| SOURCE DATA |
>>

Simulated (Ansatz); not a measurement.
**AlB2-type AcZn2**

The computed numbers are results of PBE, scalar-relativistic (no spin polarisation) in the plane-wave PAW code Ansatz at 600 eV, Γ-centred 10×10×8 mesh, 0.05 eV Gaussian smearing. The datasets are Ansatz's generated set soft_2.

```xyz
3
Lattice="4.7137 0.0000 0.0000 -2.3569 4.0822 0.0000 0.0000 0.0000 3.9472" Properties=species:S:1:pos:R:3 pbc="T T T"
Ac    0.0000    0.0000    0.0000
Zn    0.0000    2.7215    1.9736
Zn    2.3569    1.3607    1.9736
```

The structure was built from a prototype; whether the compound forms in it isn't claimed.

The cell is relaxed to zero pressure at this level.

<<

| WORK INSTRUCTION |
Reproduce the listing above in full, word for word.

| YOUR SOLUTION |
Simulated (Ansatz); not a measurement.
**AlB2-type AcZn2**

The computed numbers are results of PBE, scalar-relativistic (no spin polarisation) in the plane-wave PAW code Ansatz at 600 eV, Γ-centred 10×10×8 mesh, 0.05 eV Gaussian smearing. The datasets are Ansatz's generated set soft_2.

```xyz
3
Lattice="4.7137 0.0000 0.0000 -2.3569 4.0822 0.0000 0.0000 0.0000 3.9472" Properties=species:S:1:pos:R:3 pbc="T T T"
Ac    0.0000    0.0000    0.0000
Zn    0.0000    2.7215    1.9736
Zn    2.3569    1.3607    1.9736
```

The structure was built from a prototype; whether the compound forms in it isn't claimed.

The cell is relaxed to zero pressure at this level.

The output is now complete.